Assigned task: Reproduce the opening lines of the records exactly, please, stopping after the line that contains "How stiff is".

☆ ☆ ☆ ☆

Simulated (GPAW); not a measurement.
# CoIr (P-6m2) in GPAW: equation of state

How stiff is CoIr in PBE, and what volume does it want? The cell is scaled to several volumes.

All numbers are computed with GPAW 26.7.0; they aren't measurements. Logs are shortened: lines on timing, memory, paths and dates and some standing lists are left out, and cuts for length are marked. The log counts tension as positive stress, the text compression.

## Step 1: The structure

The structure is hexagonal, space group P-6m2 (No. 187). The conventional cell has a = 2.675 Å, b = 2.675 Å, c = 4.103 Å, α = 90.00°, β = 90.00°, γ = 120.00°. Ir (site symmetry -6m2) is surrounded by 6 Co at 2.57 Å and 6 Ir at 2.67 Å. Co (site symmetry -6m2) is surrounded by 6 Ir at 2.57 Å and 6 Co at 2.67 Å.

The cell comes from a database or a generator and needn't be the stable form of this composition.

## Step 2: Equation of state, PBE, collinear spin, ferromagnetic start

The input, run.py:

☆ ☆ ☆ ☆

Answer area:
Simulated (GPAW); not a measurement.
# CoIr (P-6m2) in GPAW: equation of state

How stiff is CoIr in PBE, and what volume does it want? The cell is scaled to several volumes.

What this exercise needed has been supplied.